[GIVEN INFORMATION]
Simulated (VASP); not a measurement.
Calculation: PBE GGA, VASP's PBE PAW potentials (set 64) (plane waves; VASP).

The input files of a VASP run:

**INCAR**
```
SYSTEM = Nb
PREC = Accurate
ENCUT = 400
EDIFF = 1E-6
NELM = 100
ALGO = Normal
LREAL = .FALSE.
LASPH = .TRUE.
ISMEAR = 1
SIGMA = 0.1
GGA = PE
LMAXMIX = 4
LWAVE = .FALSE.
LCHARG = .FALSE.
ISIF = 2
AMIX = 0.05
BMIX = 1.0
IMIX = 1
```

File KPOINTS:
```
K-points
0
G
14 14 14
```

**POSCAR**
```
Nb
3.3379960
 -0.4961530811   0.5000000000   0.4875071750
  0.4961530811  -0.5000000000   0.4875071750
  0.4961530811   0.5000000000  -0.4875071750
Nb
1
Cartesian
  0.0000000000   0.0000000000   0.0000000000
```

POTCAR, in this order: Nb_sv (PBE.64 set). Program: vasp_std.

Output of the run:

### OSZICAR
[/GIVEN INFORMATION]

▶ [ACTION ITEM]
Verbatim output is expected for the lines from the start of the data to the line in which "Output of the" appears, both included.

▶ [ANSWER AREA]
Simulated (VASP); not a measurement.
Calculation: PBE GGA, VASP's PBE PAW potentials (set 64) (plane waves; VASP).

The input files of a VASP run:

**INCAR**
```
SYSTEM = Nb
PREC = Accurate
ENCUT = 400
EDIFF = 1E-6
NELM = 100
ALGO = Normal
LREAL = .FALSE.
LASPH = .TRUE.
ISMEAR = 1
SIGMA = 0.1
GGA = PE
LMAXMIX = 4
LWAVE = .FALSE.
LCHARG = .FALSE.
ISIF = 2
AMIX = 0.05
BMIX = 1.0
IMIX = 1
```

File KPOINTS:
```
K-points
0
G
14 14 14
```

**POSCAR**
```
Nb
3.3379960
 -0.4961530811   0.5000000000   0.4875071750
  0.4961530811  -0.5000000000   0.4875071750
  0.4961530811   0.5000000000  -0.4875071750
Nb
1
Cartesian
  0.0000000000   0.0000000000   0.0000000000
```

POTCAR, in this order: Nb_sv (PBE.64 set). Program: vasp_std.

Output of the run:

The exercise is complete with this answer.